DATA SUPPLIED Block Start

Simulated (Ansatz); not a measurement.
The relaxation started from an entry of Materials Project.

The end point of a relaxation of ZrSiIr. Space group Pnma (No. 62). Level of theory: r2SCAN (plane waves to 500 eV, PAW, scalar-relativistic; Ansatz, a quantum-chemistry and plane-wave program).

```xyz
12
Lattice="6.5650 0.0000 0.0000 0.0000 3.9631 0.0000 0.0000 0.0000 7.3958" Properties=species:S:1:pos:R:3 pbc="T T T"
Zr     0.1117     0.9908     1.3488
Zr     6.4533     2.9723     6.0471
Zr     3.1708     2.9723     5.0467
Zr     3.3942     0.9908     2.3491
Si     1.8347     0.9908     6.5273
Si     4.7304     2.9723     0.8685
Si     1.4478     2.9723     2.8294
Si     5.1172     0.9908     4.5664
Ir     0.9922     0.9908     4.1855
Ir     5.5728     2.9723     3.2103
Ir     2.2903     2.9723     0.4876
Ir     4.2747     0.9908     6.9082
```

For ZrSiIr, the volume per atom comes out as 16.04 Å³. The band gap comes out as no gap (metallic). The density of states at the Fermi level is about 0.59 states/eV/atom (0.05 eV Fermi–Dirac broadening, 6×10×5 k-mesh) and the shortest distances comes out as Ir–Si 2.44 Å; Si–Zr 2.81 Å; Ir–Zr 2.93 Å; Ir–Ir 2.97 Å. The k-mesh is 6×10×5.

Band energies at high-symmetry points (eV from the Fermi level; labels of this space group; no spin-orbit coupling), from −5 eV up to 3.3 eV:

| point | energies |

DATA SUPPLIED Block End

(REQUIRED ACTION):
Reproduce every record, making sure each one stays exactly the same.

(EXERCISE RESPONSE):
Simulated (Ansatz); not a measurement.
The relaxation started from an entry of Materials Project.

The end point of a relaxation of ZrSiIr. Space group Pnma (No. 62). Level of theory: r2SCAN (plane waves to 500 eV, PAW, scalar-relativistic; Ansatz, a quantum-chemistry and plane-wave program).

```xyz
12
Lattice="6.5650 0.0000 0.0000 0.0000 3.9631 0.0000 0.0000 0.0000 7.3958" Properties=species:S:1:pos:R:3 pbc="T T T"
Zr     0.1117     0.9908     1.3488
Zr     6.4533     2.9723     6.0471
Zr     3.1708     2.9723     5.0467
Zr     3.3942     0.9908     2.3491
Si     1.8347     0.9908     6.5273
Si     4.7304     2.9723     0.8685
Si     1.4478     2.9723     2.8294
Si     5.1172     0.9908     4.5664
Ir     0.9922     0.9908     4.1855
Ir     5.5728     2.9723     3.2103
Ir     2.2903     2.9723     0.4876
Ir     4.2747     0.9908     6.9082
```

For ZrSiIr, the volume per atom comes out as 16.04 Å³. The band gap comes out as no gap (metallic). The density of states at the Fermi level is about 0.59 states/eV/atom (0.05 eV Fermi–Dirac broadening, 6×10×5 k-mesh) and the shortest distances comes out as Ir–Si 2.44 Å; Si–Zr 2.81 Å; Ir–Zr 2.93 Å; Ir–Ir 2.97 Å. The k-mesh is 6×10×5.

Band energies at high-symmetry points (eV from the Fermi level; labels of this space group; no spin-orbit coupling), from −5 eV up to 3.3 eV:

| point | energies |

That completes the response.